▶ **Extracted material**
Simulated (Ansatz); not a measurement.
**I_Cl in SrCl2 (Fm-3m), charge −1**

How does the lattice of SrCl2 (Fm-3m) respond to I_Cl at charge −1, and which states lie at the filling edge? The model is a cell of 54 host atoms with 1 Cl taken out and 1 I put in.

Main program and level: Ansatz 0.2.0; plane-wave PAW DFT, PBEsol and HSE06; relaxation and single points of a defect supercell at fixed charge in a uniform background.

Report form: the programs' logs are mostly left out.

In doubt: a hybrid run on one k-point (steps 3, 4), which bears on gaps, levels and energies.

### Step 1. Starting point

▶ **Work instruction**
Starting at the line that has "Main program and" and ending at the line that has "In doubt: a", please write out the lines above exactly, leaving out all others.

▶ **Answer box**
Main program and level: Ansatz 0.2.0; plane-wave PAW DFT, PBEsol and HSE06; relaxation and single points of a defect supercell at fixed charge in a uniform background.

Report form: the programs' logs are mostly left out.

In doubt: a hybrid run on one k-point (steps 3, 4), which bears on gaps, levels and energies.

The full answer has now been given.